===== Supplied material =====

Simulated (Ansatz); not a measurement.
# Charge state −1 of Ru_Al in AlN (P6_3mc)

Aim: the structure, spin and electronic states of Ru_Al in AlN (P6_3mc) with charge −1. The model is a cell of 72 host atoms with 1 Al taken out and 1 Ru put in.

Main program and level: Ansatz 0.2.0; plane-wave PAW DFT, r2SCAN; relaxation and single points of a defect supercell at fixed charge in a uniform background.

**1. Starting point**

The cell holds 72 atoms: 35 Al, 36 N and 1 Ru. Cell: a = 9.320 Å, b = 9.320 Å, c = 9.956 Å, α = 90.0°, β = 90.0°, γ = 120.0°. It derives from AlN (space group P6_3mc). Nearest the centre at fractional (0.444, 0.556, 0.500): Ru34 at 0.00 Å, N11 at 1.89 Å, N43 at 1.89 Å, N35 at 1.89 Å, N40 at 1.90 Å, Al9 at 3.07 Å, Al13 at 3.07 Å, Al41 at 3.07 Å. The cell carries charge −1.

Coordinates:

=====

§ **Work order**: Return only the lines between the one holding "Aim: the structure, spin" and the one holding "The cell holds", inclusive, exactly as they appear above.

§ **Exercise response**:
Aim: the structure, spin and electronic states of Ru_Al in AlN (P6_3mc) with charge −1. The model is a cell of 72 host atoms with 1 Al taken out and 1 Ru put in.

Main program and level: Ansatz 0.2.0; plane-wave PAW DFT, r2SCAN; relaxation and single points of a defect supercell at fixed charge in a uniform background.

**1. Starting point**

The cell holds 72 atoms: 35 Al, 36 N and 1 Ru. Cell: a = 9.320 Å, b = 9.320 Å, c = 9.956 Å, α = 90.0°, β = 90.0°, γ = 120.0°. It derives from AlN (space group P6_3mc). Nearest the centre at fractional (0.444, 0.556, 0.500): Ru34 at 0.00 Å, N11 at 1.89 Å, N43 at 1.89 Å, N35 at 1.89 Å, N40 at 1.90 Å, Al9 at 3.07 Å, Al13 at 3.07 Å, Al41 at 3.07 Å. The cell carries charge −1.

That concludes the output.